**Work request**: How do the records below read from their first line through the line containing "### Step 2. Relaxing the slab"? Write those lines out exactly.

**Stored data**:
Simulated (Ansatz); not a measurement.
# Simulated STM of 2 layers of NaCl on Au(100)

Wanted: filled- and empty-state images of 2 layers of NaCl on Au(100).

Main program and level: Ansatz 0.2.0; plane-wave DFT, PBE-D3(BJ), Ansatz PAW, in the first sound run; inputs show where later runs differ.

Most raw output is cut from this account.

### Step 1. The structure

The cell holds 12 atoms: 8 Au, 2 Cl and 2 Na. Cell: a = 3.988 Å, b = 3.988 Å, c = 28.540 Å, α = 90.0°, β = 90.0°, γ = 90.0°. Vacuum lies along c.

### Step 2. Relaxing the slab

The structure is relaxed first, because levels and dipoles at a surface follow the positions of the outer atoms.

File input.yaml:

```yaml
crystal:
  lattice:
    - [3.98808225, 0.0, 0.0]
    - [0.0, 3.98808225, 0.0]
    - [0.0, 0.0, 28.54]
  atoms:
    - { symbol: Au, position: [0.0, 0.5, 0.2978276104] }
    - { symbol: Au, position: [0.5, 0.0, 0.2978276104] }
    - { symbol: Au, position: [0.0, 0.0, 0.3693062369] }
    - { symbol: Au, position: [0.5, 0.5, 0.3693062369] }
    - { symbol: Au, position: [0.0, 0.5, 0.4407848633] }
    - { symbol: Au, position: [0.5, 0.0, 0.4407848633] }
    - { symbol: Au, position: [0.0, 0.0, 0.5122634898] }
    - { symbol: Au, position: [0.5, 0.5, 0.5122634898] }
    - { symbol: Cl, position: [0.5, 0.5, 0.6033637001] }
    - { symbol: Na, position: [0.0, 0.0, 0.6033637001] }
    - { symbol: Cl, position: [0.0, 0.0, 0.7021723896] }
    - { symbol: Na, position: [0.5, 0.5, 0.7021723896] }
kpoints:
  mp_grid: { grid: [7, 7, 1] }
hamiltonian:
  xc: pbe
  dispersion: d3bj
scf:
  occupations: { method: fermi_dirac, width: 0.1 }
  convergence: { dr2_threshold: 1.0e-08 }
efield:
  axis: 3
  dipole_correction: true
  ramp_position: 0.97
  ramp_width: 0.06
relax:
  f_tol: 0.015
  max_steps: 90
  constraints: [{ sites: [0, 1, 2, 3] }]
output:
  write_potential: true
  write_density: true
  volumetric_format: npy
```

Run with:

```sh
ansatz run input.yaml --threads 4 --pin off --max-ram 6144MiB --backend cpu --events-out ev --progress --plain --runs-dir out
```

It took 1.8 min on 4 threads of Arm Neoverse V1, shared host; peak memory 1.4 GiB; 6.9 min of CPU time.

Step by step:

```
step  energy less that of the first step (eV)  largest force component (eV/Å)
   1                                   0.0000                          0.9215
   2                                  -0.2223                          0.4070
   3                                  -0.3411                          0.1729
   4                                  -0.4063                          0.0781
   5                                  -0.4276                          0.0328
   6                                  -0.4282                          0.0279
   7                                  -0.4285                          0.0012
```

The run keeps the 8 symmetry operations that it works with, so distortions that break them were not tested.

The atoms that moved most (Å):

**Exercise solution**:
Simulated (Ansatz); not a measurement.
# Simulated STM of 2 layers of NaCl on Au(100)

Wanted: filled- and empty-state images of 2 layers of NaCl on Au(100).

Main program and level: Ansatz 0.2.0; plane-wave DFT, PBE-D3(BJ), Ansatz PAW, in the first sound run; inputs show where later runs differ.

Most raw output is cut from this account.

### Step 1. The structure

The cell holds 12 atoms: 8 Au, 2 Cl and 2 Na. Cell: a = 3.988 Å, b = 3.988 Å, c = 28.540 Å, α = 90.0°, β = 90.0°, γ = 90.0°. Vacuum lies along c.

### Step 2. Relaxing the slab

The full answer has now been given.